→ **DATA TO EXAMINE**
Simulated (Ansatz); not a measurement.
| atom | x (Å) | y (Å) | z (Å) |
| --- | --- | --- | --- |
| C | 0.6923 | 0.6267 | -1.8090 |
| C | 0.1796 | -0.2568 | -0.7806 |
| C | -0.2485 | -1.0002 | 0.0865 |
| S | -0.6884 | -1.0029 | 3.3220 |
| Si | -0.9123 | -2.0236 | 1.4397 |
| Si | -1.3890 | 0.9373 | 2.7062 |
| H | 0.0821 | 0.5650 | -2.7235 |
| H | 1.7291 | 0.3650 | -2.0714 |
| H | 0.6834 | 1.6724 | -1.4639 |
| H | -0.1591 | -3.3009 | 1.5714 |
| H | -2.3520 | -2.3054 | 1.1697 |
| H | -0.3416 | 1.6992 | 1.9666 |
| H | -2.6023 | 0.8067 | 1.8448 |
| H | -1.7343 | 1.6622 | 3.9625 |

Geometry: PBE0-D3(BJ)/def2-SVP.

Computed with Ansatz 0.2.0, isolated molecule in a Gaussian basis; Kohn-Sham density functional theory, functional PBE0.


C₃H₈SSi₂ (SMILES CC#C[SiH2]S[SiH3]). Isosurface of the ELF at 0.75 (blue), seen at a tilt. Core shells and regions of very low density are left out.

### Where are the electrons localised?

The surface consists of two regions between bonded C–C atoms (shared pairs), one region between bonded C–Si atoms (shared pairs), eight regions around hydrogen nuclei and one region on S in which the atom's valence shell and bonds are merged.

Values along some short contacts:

→ **BRIEF**
Each line of the data is to be transcribed exactly.

→ **TASK RESULT**
Simulated (Ansatz); not a measurement.
| atom | x (Å) | y (Å) | z (Å) |
| --- | --- | --- | --- |
| C | 0.6923 | 0.6267 | -1.8090 |
| C | 0.1796 | -0.2568 | -0.7806 |
| C | -0.2485 | -1.0002 | 0.0865 |
| S | -0.6884 | -1.0029 | 3.3220 |
| Si | -0.9123 | -2.0236 | 1.4397 |
| Si | -1.3890 | 0.9373 | 2.7062 |
| H | 0.0821 | 0.5650 | -2.7235 |
| H | 1.7291 | 0.3650 | -2.0714 |
| H | 0.6834 | 1.6724 | -1.4639 |
| H | -0.1591 | -3.3009 | 1.5714 |
| H | -2.3520 | -2.3054 | 1.1697 |
| H | -0.3416 | 1.6992 | 1.9666 |
| H | -2.6023 | 0.8067 | 1.8448 |
| H | -1.7343 | 1.6622 | 3.9625 |

Geometry: PBE0-D3(BJ)/def2-SVP.

Computed with Ansatz 0.2.0, isolated molecule in a Gaussian basis; Kohn-Sham density functional theory, functional PBE0.


C₃H₈SSi₂ (SMILES CC#C[SiH2]S[SiH3]). Isosurface of the ELF at 0.75 (blue), seen at a tilt. Core shells and regions of very low density are left out.

### Where are the electrons localised?

The surface consists of two regions between bonded C–C atoms (shared pairs), one region between bonded C–Si atoms (shared pairs), eight regions around hydrogen nuclei and one region on S in which the atom's valence shell and bonds are merged.

Values along some short contacts:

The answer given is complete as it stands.